ACTIVITY
Could you repeat every record exactly as it appears?

-- EXTRACTED ENTRIES follows --
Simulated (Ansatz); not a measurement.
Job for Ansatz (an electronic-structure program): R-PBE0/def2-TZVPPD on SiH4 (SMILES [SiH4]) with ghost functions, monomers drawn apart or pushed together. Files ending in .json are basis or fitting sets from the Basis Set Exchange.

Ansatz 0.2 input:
-- EXTRACTED ENTRIES concluded --

REPLY
Simulated (Ansatz); not a measurement.
Job for Ansatz (an electronic-structure program): R-PBE0/def2-TZVPPD on SiH4 (SMILES [SiH4]) with ghost functions, monomers drawn apart or pushed together. Files ending in .json are basis or fitting sets from the Basis Set Exchange.

Ansatz 0.2 input:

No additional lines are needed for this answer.